- [Task item]: Your response should consist of the lines below, printed exactly.

- [Provided information]:
- - -

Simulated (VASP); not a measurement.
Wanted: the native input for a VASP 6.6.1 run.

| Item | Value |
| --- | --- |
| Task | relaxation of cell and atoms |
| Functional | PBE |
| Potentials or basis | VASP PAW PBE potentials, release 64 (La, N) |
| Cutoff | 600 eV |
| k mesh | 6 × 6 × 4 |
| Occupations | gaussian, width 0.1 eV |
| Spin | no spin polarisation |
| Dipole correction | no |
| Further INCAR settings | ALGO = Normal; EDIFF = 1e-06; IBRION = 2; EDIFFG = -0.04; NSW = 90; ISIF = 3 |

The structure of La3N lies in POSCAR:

- - -

- [Exercise solution]:
Simulated (VASP); not a measurement.
Wanted: the native input for a VASP 6.6.1 run.

| Item | Value |
| --- | --- |
| Task | relaxation of cell and atoms |
| Functional | PBE |
| Potentials or basis | VASP PAW PBE potentials, release 64 (La, N) |
| Cutoff | 600 eV |
| k mesh | 6 × 6 × 4 |
| Occupations | gaussian, width 0.1 eV |
| Spin | no spin polarisation |
| Dipole correction | no |
| Further INCAR settings | ALGO = Normal; EDIFF = 1e-06; IBRION = 2; EDIFFG = -0.04; NSW = 90; ISIF = 3 |

The structure of La3N lies in POSCAR:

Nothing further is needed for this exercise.